THE DATA Start Marker
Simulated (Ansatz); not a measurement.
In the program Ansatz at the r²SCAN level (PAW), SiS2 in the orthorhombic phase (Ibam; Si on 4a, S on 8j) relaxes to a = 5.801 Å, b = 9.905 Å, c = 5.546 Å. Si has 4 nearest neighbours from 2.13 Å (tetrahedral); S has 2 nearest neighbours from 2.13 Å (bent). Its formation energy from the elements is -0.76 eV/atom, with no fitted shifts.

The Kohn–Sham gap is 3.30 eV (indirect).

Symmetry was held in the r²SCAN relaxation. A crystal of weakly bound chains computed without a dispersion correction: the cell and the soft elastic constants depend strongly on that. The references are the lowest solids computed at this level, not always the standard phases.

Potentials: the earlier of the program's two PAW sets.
THE DATA End Marker

→ ASSIGNMENT:
Your output must be the lines of the material above, from the first through the line that contains "The Kohn–Sham gap is 3.30 eV (indirect).", copied exactly. Include both endpoints and nothing else.

→ EXPECTED ANSWER:
Simulated (Ansatz); not a measurement.
In the program Ansatz at the r²SCAN level (PAW), SiS2 in the orthorhombic phase (Ibam; Si on 4a, S on 8j) relaxes to a = 5.801 Å, b = 9.905 Å, c = 5.546 Å. Si has 4 nearest neighbours from 2.13 Å (tetrahedral); S has 2 nearest neighbours from 2.13 Å (bent). Its formation energy from the elements is -0.76 eV/atom, with no fitted shifts.

The Kohn–Sham gap is 3.30 eV (indirect).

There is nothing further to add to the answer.